**Assigned task**
Starting at the first line of the data below, retype every line up to and including the one containing "### Step 1. The starting structure".

------------
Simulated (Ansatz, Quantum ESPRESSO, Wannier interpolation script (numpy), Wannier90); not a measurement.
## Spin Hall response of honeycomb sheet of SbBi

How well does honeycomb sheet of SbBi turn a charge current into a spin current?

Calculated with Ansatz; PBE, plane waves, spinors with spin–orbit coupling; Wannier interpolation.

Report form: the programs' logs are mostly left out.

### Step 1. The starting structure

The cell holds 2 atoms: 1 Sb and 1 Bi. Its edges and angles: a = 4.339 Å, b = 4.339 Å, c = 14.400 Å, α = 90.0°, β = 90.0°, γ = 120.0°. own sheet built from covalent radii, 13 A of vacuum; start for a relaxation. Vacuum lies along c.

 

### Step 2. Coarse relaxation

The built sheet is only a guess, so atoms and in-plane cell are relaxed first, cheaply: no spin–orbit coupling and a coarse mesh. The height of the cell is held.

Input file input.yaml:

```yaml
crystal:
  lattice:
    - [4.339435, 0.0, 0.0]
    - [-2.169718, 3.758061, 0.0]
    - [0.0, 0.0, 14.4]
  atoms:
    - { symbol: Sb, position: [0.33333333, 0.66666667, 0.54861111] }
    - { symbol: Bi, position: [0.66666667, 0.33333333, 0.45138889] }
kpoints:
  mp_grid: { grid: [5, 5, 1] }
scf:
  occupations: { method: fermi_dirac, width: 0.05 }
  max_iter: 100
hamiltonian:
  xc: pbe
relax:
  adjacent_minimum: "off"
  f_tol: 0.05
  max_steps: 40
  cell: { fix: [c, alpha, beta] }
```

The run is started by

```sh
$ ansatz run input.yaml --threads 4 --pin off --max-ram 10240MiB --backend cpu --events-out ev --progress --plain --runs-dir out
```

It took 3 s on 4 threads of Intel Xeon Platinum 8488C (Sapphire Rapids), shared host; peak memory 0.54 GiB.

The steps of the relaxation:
------------

**Written solution**
Simulated (Ansatz, Quantum ESPRESSO, Wannier interpolation script (numpy), Wannier90); not a measurement.
## Spin Hall response of honeycomb sheet of SbBi

How well does honeycomb sheet of SbBi turn a charge current into a spin current?

Calculated with Ansatz; PBE, plane waves, spinors with spin–orbit coupling; Wannier interpolation.

Report form: the programs' logs are mostly left out.

### Step 1. The starting structure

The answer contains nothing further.